=== Record set ===
· · ·

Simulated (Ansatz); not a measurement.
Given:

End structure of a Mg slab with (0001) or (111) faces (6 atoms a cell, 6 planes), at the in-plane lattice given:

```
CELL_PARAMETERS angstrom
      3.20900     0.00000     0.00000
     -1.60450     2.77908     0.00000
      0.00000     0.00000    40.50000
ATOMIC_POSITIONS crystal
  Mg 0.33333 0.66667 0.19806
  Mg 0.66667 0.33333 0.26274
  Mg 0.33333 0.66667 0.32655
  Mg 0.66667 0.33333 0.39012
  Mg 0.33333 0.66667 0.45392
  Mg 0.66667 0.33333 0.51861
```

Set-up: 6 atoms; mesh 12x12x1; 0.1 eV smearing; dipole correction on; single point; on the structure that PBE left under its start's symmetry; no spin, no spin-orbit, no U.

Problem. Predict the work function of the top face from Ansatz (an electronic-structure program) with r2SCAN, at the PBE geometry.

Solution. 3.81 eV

· · ·

=== Activity ===
Word for word, output the lines of the data from its first line through the line where "Problem. Predict the" appears, and stop there.

=== Expected answer ===
Simulated (Ansatz); not a measurement.
Given:

End structure of a Mg slab with (0001) or (111) faces (6 atoms a cell, 6 planes), at the in-plane lattice given:

```
CELL_PARAMETERS angstrom
      3.20900     0.00000     0.00000
     -1.60450     2.77908     0.00000
      0.00000     0.00000    40.50000
ATOMIC_POSITIONS crystal
  Mg 0.33333 0.66667 0.19806
  Mg 0.66667 0.33333 0.26274
  Mg 0.33333 0.66667 0.32655
  Mg 0.66667 0.33333 0.39012
  Mg 0.33333 0.66667 0.45392
  Mg 0.66667 0.33333 0.51861
```

Set-up: 6 atoms; mesh 12x12x1; 0.1 eV smearing; dipole correction on; single point; on the structure that PBE left under its start's symmetry; no spin, no spin-orbit, no U.

Problem. Predict the work function of the top face from Ansatz (an electronic-structure program) with r2SCAN, at the PBE geometry.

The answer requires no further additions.